• Data:
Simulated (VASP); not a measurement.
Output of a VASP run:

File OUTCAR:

• Brief: Restate all of the material, keeping every word intact.

• Answer space:
Simulated (VASP); not a measurement.
Output of a VASP run:

File OUTCAR:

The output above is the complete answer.